━━━ DATA RECORDS ━━━

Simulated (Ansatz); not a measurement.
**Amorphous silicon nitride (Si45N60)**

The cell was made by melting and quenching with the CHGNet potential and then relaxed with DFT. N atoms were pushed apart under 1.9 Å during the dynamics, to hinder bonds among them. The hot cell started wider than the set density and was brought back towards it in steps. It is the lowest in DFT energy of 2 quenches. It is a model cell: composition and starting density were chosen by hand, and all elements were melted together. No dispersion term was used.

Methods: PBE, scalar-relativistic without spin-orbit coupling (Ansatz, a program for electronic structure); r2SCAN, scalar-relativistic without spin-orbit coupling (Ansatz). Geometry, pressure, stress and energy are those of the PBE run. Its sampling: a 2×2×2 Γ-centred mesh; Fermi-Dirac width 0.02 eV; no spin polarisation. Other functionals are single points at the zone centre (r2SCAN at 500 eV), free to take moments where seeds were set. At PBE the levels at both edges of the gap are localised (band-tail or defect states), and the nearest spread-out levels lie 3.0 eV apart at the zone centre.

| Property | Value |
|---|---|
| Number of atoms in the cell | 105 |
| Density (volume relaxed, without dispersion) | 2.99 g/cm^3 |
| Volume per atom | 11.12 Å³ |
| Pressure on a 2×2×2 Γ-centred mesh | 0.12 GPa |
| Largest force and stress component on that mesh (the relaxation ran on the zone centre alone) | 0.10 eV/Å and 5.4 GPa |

━━━

→ **ASSIGNMENT**
Your answer must be every record above, retyped exactly.

→ **WORKED SOLUTION**
Simulated (Ansatz); not a measurement.
**Amorphous silicon nitride (Si45N60)**

The cell was made by melting and quenching with the CHGNet potential and then relaxed with DFT. N atoms were pushed apart under 1.9 Å during the dynamics, to hinder bonds among them. The hot cell started wider than the set density and was brought back towards it in steps. It is the lowest in DFT energy of 2 quenches. It is a model cell: composition and starting density were chosen by hand, and all elements were melted together. No dispersion term was used.

Methods: PBE, scalar-relativistic without spin-orbit coupling (Ansatz, a program for electronic structure); r2SCAN, scalar-relativistic without spin-orbit coupling (Ansatz). Geometry, pressure, stress and energy are those of the PBE run. Its sampling: a 2×2×2 Γ-centred mesh; Fermi-Dirac width 0.02 eV; no spin polarisation. Other functionals are single points at the zone centre (r2SCAN at 500 eV), free to take moments where seeds were set. At PBE the levels at both edges of the gap are localised (band-tail or defect states), and the nearest spread-out levels lie 3.0 eV apart at the zone centre.

| Property | Value |
|---|---|
| Number of atoms in the cell | 105 |
| Density (volume relaxed, without dispersion) | 2.99 g/cm^3 |
| Volume per atom | 11.12 Å³ |
| Pressure on a 2×2×2 Γ-centred mesh | 0.12 GPa |
| Largest force and stress component on that mesh (the relaxation ran on the zone centre alone) | 0.10 eV/Å and 5.4 GPa |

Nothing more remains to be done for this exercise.